------------

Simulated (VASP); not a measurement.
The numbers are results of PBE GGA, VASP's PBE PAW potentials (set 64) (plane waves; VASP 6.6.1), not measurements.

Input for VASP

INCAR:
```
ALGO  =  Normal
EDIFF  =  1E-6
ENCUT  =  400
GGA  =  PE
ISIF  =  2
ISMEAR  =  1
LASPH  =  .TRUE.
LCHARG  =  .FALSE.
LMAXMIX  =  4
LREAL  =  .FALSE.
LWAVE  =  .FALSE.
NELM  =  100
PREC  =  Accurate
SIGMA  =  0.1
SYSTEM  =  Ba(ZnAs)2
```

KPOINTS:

------------

▶ **Activity**: Reproduce the material while keeping each line exactly as it was written.

▶ **Answer box**:
Simulated (VASP); not a measurement.
The numbers are results of PBE GGA, VASP's PBE PAW potentials (set 64) (plane waves; VASP 6.6.1), not measurements.

Input for VASP

INCAR:
```
ALGO  =  Normal
EDIFF  =  1E-6
ENCUT  =  400
GGA  =  PE
ISIF  =  2
ISMEAR  =  1
LASPH  =  .TRUE.
LCHARG  =  .FALSE.
LMAXMIX  =  4
LREAL  =  .FALSE.
LWAVE  =  .FALSE.
NELM  =  100
PREC  =  Accurate
SIGMA  =  0.1
SYSTEM  =  Ba(ZnAs)2
```

KPOINTS:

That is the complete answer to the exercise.